- - - - - - -

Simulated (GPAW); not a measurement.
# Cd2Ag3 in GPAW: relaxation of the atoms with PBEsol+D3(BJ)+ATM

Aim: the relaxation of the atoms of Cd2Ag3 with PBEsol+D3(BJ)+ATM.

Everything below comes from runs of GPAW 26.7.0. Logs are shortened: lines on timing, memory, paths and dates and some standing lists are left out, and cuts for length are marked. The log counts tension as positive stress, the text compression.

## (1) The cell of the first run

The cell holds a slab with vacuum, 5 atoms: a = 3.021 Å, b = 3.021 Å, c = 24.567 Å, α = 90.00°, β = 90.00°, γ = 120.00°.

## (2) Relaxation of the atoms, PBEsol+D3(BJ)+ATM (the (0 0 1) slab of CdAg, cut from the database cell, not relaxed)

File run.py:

- - - - - - -

WORK TASK
The lines to copy run from the start of the records above through the line holding "## (2) Relaxation"; give them exactly, both ends included, and nothing else.

EXERCISE RESULT
Simulated (GPAW); not a measurement.
# Cd2Ag3 in GPAW: relaxation of the atoms with PBEsol+D3(BJ)+ATM

Aim: the relaxation of the atoms of Cd2Ag3 with PBEsol+D3(BJ)+ATM.

Everything below comes from runs of GPAW 26.7.0. Logs are shortened: lines on timing, memory, paths and dates and some standing lists are left out, and cuts for length are marked. The log counts tension as positive stress, the text compression.

## (1) The cell of the first run

The cell holds a slab with vacuum, 5 atoms: a = 3.021 Å, b = 3.021 Å, c = 24.567 Å, α = 90.00°, β = 90.00°, γ = 120.00°.

## (2) Relaxation of the atoms, PBEsol+D3(BJ)+ATM (the (0 0 1) slab of CdAg, cut from the database cell, not relaxed)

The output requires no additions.